===== Data section =====
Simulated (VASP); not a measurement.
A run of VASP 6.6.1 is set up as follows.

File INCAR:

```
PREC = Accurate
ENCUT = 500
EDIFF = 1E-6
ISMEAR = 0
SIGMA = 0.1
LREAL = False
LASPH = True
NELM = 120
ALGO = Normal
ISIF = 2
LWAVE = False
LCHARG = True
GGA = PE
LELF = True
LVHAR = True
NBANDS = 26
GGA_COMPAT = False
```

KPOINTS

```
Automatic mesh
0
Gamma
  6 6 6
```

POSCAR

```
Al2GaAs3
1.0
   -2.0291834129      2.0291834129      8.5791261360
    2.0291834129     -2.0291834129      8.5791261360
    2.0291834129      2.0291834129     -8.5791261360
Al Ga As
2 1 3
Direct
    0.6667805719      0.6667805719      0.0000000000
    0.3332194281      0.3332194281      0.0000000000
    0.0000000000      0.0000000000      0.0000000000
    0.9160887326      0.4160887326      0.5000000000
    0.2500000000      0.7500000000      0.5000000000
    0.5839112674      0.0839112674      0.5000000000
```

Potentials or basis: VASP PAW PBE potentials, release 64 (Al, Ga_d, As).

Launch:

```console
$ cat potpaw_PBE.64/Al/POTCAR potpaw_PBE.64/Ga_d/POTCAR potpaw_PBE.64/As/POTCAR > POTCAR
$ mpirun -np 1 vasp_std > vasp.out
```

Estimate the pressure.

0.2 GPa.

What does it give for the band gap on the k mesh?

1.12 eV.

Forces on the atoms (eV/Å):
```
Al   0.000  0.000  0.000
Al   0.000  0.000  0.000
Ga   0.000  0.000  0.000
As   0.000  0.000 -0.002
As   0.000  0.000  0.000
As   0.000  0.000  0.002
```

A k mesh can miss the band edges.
=====

Output each line exactly, from the first line of the data down to the line that contains "Potentials or basis: VASP", both included.

§ Exercise solution
Simulated (VASP); not a measurement.
A run of VASP 6.6.1 is set up as follows.

File INCAR:

```
PREC = Accurate
ENCUT = 500
EDIFF = 1E-6
ISMEAR = 0
SIGMA = 0.1
LREAL = False
LASPH = True
NELM = 120
ALGO = Normal
ISIF = 2
LWAVE = False
LCHARG = True
GGA = PE
LELF = True
LVHAR = True
NBANDS = 26
GGA_COMPAT = False
```

KPOINTS

```
Automatic mesh
0
Gamma
  6 6 6
```

POSCAR

```
Al2GaAs3
1.0
   -2.0291834129      2.0291834129      8.5791261360
    2.0291834129     -2.0291834129      8.5791261360
    2.0291834129      2.0291834129     -8.5791261360
Al Ga As
2 1 3
Direct
    0.6667805719      0.6667805719      0.0000000000
    0.3332194281      0.3332194281      0.0000000000
    0.0000000000      0.0000000000      0.0000000000
    0.9160887326      0.4160887326      0.5000000000
    0.2500000000      0.7500000000      0.5000000000
    0.5839112674      0.0839112674      0.5000000000
```

Potentials or basis: VASP PAW PBE potentials, release 64 (Al, Ga_d, As).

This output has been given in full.